======== Material provided

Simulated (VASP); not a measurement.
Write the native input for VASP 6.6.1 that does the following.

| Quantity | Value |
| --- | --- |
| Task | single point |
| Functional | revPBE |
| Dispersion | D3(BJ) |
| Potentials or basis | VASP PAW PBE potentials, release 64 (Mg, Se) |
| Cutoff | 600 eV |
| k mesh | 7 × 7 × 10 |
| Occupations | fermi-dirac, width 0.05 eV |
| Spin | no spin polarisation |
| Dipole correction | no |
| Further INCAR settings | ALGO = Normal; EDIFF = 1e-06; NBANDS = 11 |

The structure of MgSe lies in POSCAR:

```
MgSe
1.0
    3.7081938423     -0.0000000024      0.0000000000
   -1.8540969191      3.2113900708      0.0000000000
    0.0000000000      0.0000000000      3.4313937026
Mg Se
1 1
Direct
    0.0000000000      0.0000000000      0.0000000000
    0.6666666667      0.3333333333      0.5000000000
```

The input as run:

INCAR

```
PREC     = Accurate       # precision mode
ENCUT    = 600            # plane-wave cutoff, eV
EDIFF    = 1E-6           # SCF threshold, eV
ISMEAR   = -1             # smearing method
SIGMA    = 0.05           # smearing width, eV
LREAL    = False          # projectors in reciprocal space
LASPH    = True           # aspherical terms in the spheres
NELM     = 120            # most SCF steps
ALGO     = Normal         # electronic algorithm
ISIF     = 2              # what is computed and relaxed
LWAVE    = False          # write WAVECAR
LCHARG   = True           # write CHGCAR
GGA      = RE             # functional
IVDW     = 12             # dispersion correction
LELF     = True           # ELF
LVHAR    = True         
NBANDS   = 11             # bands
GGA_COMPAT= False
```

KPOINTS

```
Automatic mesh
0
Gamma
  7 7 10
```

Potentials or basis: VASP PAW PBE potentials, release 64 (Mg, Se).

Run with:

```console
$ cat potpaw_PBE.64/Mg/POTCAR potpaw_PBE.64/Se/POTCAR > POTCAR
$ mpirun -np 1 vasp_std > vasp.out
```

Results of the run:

================

» Work task
Begin at the first line of the entries above and copy every line exactly, ending with the line that contains "spin polarisation |".

» Solution
Simulated (VASP); not a measurement.
Write the native input for VASP 6.6.1 that does the following.

| Quantity | Value |
| --- | --- |
| Task | single point |
| Functional | revPBE |
| Dispersion | D3(BJ) |
| Potentials or basis | VASP PAW PBE potentials, release 64 (Mg, Se) |
| Cutoff | 600 eV |
| k mesh | 7 × 7 × 10 |
| Occupations | fermi-dirac, width 0.05 eV |
| Spin | no spin polarisation |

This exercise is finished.